Data provided START

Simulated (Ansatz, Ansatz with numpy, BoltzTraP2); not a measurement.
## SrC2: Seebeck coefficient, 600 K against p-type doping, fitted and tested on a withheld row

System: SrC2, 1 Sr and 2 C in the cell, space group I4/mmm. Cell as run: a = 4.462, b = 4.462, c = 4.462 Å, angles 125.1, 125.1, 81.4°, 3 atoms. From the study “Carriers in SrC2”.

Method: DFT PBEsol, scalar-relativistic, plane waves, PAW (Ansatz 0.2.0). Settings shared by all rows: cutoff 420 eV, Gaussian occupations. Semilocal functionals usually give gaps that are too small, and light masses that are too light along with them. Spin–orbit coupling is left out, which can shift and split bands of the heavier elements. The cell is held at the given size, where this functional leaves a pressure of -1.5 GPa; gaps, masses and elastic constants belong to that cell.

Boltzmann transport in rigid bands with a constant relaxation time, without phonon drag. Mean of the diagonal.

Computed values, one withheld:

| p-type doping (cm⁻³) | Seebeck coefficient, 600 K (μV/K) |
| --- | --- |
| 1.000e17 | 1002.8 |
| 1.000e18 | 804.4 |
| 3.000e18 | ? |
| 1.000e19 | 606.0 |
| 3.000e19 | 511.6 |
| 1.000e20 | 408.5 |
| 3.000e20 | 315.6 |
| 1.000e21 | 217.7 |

Data provided END

* Required action *
Looking at the material above, please copy exactly every line from its first line through the line containing "Computed values, one", with both ends included and nothing else.

* Solution *
Simulated (Ansatz, Ansatz with numpy, BoltzTraP2); not a measurement.
## SrC2: Seebeck coefficient, 600 K against p-type doping, fitted and tested on a withheld row

System: SrC2, 1 Sr and 2 C in the cell, space group I4/mmm. Cell as run: a = 4.462, b = 4.462, c = 4.462 Å, angles 125.1, 125.1, 81.4°, 3 atoms. From the study “Carriers in SrC2”.

Method: DFT PBEsol, scalar-relativistic, plane waves, PAW (Ansatz 0.2.0). Settings shared by all rows: cutoff 420 eV, Gaussian occupations. Semilocal functionals usually give gaps that are too small, and light masses that are too light along with them. Spin–orbit coupling is left out, which can shift and split bands of the heavier elements. The cell is held at the given size, where this functional leaves a pressure of -1.5 GPa; gaps, masses and elastic constants belong to that cell.

Boltzmann transport in rigid bands with a constant relaxation time, without phonon drag. Mean of the diagonal.

Computed values, one withheld:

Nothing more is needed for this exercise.